:: Supplied records ::

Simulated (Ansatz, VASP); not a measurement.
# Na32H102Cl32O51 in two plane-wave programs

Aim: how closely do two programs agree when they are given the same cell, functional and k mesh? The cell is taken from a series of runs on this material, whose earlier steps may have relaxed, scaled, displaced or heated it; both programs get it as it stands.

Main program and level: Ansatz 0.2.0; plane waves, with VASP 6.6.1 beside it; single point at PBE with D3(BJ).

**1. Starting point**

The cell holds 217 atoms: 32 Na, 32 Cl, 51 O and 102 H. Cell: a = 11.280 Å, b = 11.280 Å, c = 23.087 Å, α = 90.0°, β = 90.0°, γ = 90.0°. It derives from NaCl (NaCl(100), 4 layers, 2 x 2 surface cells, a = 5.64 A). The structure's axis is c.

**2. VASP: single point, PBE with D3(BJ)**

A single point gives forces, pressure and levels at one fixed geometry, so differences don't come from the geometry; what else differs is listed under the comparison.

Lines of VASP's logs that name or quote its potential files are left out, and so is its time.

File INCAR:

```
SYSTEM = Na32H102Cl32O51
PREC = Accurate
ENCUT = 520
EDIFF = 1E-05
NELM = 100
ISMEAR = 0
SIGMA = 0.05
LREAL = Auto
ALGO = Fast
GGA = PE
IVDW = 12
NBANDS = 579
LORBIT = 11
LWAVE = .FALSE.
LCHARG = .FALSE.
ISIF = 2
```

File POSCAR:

:::

• _Requirement_: The records above should be printed exactly, please, from the first line through the line containing "Aim: how closely", with both ends kept and nothing past it.

• _Response_:
Simulated (Ansatz, VASP); not a measurement.
# Na32H102Cl32O51 in two plane-wave programs

Aim: how closely do two programs agree when they are given the same cell, functional and k mesh? The cell is taken from a series of runs on this material, whose earlier steps may have relaxed, scaled, displaced or heated it; both programs get it as it stands.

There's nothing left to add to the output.